* [TASK ITEM]: Each record must be retyped word for word.

* [EXCERPTED RECORDS]:
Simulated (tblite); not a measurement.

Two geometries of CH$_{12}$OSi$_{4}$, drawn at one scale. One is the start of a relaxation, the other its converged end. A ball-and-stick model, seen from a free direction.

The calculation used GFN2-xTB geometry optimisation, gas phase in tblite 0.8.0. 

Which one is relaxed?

* [ANSWER AREA]:
Simulated (tblite); not a measurement.

Two geometries of CH$_{12}$OSi$_{4}$, drawn at one scale. One is the start of a relaxation, the other its converged end. A ball-and-stick model, seen from a free direction.

The calculation used GFN2-xTB geometry optimisation, gas phase in tblite 0.8.0. 

Which one is relaxed?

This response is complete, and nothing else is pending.